## Required action:
Write down exactly the lines of the records below, beginning with the first and ending with the line that includes "The workflow started".

## Information supplied:
★ ★ ★ ★

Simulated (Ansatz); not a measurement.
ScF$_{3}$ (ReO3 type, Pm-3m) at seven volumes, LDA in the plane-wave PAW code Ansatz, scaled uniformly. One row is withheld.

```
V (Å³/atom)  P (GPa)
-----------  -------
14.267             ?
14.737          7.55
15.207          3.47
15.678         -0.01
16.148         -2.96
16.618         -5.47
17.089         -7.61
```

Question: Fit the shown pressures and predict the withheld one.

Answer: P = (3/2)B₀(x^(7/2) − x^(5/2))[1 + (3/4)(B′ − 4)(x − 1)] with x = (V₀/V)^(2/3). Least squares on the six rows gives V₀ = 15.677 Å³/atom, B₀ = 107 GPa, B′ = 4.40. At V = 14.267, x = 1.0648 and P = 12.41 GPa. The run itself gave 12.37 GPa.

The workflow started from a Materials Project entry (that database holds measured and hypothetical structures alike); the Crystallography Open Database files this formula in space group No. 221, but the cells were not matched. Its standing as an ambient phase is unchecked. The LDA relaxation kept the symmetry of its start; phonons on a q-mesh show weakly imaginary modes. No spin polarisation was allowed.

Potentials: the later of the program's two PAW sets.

★ ★ ★ ★

## Written reply:
Simulated (Ansatz); not a measurement.
ScF$_{3}$ (ReO3 type, Pm-3m) at seven volumes, LDA in the plane-wave PAW code Ansatz, scaled uniformly. One row is withheld.

```
V (Å³/atom)  P (GPa)
-----------  -------
14.267             ?
14.737          7.55
15.207          3.47
15.678         -0.01
16.148         -2.96
16.618         -5.47
17.089         -7.61
```

Question: Fit the shown pressures and predict the withheld one.

Answer: P = (3/2)B₀(x^(7/2) − x^(5/2))[1 + (3/4)(B′ − 4)(x − 1)] with x = (V₀/V)^(2/3). Least squares on the six rows gives V₀ = 15.677 Å³/atom, B₀ = 107 GPa, B′ = 4.40. At V = 14.267, x = 1.0648 and P = 12.41 GPa. The run itself gave 12.37 GPa.

The workflow started from a Materials Project entry (that database holds measured and hypothetical structures alike); the Crystallography Open Database files this formula in space group No. 221, but the cells were not matched. Its standing as an ambient phase is unchecked. The LDA relaxation kept the symmetry of its start; phonons on a q-mesh show weakly imaginary modes. No spin polarisation was allowed.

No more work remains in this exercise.